* Work order
Once the line containing "This is a relaxation" is found in the entries below, reproduce it and every line after it, stopping at and including the line containing "Question: Describe the change and its energy."; reproduce nothing else, and keep each line exact.

--- Stored data Enclosed Below ---

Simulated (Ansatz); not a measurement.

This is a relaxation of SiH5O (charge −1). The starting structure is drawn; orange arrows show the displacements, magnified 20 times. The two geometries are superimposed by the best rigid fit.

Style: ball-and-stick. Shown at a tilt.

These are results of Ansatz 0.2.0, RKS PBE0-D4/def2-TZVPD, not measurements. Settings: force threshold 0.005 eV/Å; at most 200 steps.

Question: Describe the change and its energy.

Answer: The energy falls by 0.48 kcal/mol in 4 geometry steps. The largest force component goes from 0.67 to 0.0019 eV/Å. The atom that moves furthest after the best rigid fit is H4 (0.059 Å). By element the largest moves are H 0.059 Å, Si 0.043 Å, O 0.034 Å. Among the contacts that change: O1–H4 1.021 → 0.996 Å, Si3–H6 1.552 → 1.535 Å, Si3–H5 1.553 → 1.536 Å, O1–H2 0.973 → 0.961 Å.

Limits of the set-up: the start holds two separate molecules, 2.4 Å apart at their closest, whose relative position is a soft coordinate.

--- End of Enclosed Stored data ---

* Response area
This is a relaxation of SiH5O (charge −1). The starting structure is drawn; orange arrows show the displacements, magnified 20 times. The two geometries are superimposed by the best rigid fit.

Style: ball-and-stick. Shown at a tilt.

These are results of Ansatz 0.2.0, RKS PBE0-D4/def2-TZVPD, not measurements. Settings: force threshold 0.005 eV/Å; at most 200 steps.

Question: Describe the change and its energy.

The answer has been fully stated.